RECORD EXCERPTS:
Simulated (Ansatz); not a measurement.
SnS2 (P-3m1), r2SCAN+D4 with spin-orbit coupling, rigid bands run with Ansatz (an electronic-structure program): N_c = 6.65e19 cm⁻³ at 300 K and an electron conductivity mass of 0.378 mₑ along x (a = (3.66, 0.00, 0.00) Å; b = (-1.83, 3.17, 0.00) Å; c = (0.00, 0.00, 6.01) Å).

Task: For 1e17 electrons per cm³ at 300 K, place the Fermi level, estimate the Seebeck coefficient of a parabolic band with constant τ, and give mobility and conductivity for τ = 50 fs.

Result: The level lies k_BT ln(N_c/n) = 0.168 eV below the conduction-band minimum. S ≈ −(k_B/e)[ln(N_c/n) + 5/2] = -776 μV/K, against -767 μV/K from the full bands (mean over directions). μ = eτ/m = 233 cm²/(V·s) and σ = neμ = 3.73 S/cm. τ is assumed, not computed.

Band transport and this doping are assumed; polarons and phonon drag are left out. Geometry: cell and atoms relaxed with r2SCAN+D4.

TASK ITEM: Reproduce each entry above without a single difference.

EXERCISE SOLUTION:
Simulated (Ansatz); not a measurement.
SnS2 (P-3m1), r2SCAN+D4 with spin-orbit coupling, rigid bands run with Ansatz (an electronic-structure program): N_c = 6.65e19 cm⁻³ at 300 K and an electron conductivity mass of 0.378 mₑ along x (a = (3.66, 0.00, 0.00) Å; b = (-1.83, 3.17, 0.00) Å; c = (0.00, 0.00, 6.01) Å).

Task: For 1e17 electrons per cm³ at 300 K, place the Fermi level, estimate the Seebeck coefficient of a parabolic band with constant τ, and give mobility and conductivity for τ = 50 fs.

Result: The level lies k_BT ln(N_c/n) = 0.168 eV below the conduction-band minimum. S ≈ −(k_B/e)[ln(N_c/n) + 5/2] = -776 μV/K, against -767 μV/K from the full bands (mean over directions). μ = eτ/m = 233 cm²/(V·s) and σ = neμ = 3.73 S/cm. τ is assumed, not computed.

Band transport and this doping are assumed; polarons and phonon drag are left out. Geometry: cell and atoms relaxed with r2SCAN+D4.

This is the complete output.